# ACTION ITEM
Starting at the line with "### Step 1. The starting structure" and going on through the line with "### Step 2. Running it", reproduce each line in the records below exactly and nothing more.

# STORED DATA
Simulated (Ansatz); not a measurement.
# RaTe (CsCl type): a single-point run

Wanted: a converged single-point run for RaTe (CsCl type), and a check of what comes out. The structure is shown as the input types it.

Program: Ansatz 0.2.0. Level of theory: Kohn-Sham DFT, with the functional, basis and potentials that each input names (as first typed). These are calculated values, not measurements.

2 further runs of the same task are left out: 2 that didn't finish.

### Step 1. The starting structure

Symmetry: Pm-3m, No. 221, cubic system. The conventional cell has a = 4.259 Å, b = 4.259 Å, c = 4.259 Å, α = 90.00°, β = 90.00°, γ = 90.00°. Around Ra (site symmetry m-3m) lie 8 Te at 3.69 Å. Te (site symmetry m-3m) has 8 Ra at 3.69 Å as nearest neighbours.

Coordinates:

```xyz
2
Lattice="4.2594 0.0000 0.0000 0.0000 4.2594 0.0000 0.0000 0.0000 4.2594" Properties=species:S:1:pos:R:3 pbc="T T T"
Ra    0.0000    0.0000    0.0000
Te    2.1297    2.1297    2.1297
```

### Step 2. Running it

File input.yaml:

# ANSWER AREA
### Step 1. The starting structure

Symmetry: Pm-3m, No. 221, cubic system. The conventional cell has a = 4.259 Å, b = 4.259 Å, c = 4.259 Å, α = 90.00°, β = 90.00°, γ = 90.00°. Around Ra (site symmetry m-3m) lie 8 Te at 3.69 Å. Te (site symmetry m-3m) has 8 Ra at 3.69 Å as nearest neighbours.

Coordinates:

```xyz
2
Lattice="4.2594 0.0000 0.0000 0.0000 4.2594 0.0000 0.0000 0.0000 4.2594" Properties=species:S:1:pos:R:3 pbc="T T T"
Ra    0.0000    0.0000    0.0000
Te    2.1297    2.1297    2.1297
```

### Step 2. Running it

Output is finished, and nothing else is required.